TASK ITEM
Each record must be output exactly and in full.

RECORD SET
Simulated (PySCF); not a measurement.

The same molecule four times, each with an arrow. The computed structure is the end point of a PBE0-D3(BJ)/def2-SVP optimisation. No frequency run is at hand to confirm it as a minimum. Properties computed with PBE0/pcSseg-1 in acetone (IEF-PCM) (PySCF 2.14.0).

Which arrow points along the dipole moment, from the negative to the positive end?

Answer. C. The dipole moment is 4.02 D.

ANSWER SPACE
Simulated (PySCF); not a measurement.

The same molecule four times, each with an arrow. The computed structure is the end point of a PBE0-D3(BJ)/def2-SVP optimisation. No frequency run is at hand to confirm it as a minimum. Properties computed with PBE0/pcSseg-1 in acetone (IEF-PCM) (PySCF 2.14.0).

Which arrow points along the dipole moment, from the negative to the positive end?

Answer. C. The dipole moment is 4.02 D.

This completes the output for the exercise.